■ Input data ■
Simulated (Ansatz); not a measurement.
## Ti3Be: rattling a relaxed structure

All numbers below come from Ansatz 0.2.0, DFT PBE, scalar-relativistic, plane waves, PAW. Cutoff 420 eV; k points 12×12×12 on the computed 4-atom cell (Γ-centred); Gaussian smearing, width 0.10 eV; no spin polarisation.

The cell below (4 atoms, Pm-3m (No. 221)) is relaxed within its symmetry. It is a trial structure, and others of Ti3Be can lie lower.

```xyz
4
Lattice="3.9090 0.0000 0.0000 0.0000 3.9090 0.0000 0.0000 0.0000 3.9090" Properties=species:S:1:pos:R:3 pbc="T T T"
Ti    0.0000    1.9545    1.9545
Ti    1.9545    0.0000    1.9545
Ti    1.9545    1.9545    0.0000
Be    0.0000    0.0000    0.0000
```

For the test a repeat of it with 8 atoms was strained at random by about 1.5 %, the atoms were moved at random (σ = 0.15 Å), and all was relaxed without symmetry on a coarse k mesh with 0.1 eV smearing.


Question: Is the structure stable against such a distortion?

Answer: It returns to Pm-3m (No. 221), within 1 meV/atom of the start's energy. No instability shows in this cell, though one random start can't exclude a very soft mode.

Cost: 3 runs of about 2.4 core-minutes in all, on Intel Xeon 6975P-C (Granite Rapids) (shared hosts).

■ Assigned task ■
Transcribe each of the records verbatim.

■ Expected answer ■
Simulated (Ansatz); not a measurement.
## Ti3Be: rattling a relaxed structure

All numbers below come from Ansatz 0.2.0, DFT PBE, scalar-relativistic, plane waves, PAW. Cutoff 420 eV; k points 12×12×12 on the computed 4-atom cell (Γ-centred); Gaussian smearing, width 0.10 eV; no spin polarisation.

The cell below (4 atoms, Pm-3m (No. 221)) is relaxed within its symmetry. It is a trial structure, and others of Ti3Be can lie lower.

```xyz
4
Lattice="3.9090 0.0000 0.0000 0.0000 3.9090 0.0000 0.0000 0.0000 3.9090" Properties=species:S:1:pos:R:3 pbc="T T T"
Ti    0.0000    1.9545    1.9545
Ti    1.9545    0.0000    1.9545
Ti    1.9545    1.9545    0.0000
Be    0.0000    0.0000    0.0000
```

For the test a repeat of it with 8 atoms was strained at random by about 1.5 %, the atoms were moved at random (σ = 0.15 Å), and all was relaxed without symmetry on a coarse k mesh with 0.1 eV smearing.


Question: Is the structure stable against such a distortion?

Answer: It returns to Pm-3m (No. 221), within 1 meV/atom of the start's energy. No instability shows in this cell, though one random start can't exclude a very soft mode.

Cost: 3 runs of about 2.4 core-minutes in all, on Intel Xeon 6975P-C (Granite Rapids) (shared hosts).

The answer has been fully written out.